_RECORDS SUPPLIED_
---------------

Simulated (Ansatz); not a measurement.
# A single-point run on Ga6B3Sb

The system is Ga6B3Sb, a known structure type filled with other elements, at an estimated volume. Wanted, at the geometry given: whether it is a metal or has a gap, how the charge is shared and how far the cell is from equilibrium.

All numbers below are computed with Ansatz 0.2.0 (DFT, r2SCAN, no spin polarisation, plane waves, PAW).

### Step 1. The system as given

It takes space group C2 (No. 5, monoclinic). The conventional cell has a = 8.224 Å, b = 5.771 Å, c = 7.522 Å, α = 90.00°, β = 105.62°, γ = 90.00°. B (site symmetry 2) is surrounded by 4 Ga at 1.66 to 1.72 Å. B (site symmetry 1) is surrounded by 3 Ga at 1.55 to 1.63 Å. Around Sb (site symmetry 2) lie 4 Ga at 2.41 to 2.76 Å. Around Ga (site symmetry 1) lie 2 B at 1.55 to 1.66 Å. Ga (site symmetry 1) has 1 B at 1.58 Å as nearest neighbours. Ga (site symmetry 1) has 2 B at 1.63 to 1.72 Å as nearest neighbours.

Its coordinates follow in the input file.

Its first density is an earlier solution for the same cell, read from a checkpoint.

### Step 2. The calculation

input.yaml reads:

---------------

_ACTION ITEM_
Return an exact copy of the listing.

_WRITTEN RESPONSE_
Simulated (Ansatz); not a measurement.
# A single-point run on Ga6B3Sb

The system is Ga6B3Sb, a known structure type filled with other elements, at an estimated volume. Wanted, at the geometry given: whether it is a metal or has a gap, how the charge is shared and how far the cell is from equilibrium.

All numbers below are computed with Ansatz 0.2.0 (DFT, r2SCAN, no spin polarisation, plane waves, PAW).

### Step 1. The system as given

It takes space group C2 (No. 5, monoclinic). The conventional cell has a = 8.224 Å, b = 5.771 Å, c = 7.522 Å, α = 90.00°, β = 105.62°, γ = 90.00°. B (site symmetry 2) is surrounded by 4 Ga at 1.66 to 1.72 Å. B (site symmetry 1) is surrounded by 3 Ga at 1.55 to 1.63 Å. Around Sb (site symmetry 2) lie 4 Ga at 2.41 to 2.76 Å. Around Ga (site symmetry 1) lie 2 B at 1.55 to 1.66 Å. Ga (site symmetry 1) has 1 B at 1.58 Å as nearest neighbours. Ga (site symmetry 1) has 2 B at 1.63 to 1.72 Å as nearest neighbours.

Its coordinates follow in the input file.

Its first density is an earlier solution for the same cell, read from a checkpoint.

### Step 2. The calculation

input.yaml reads:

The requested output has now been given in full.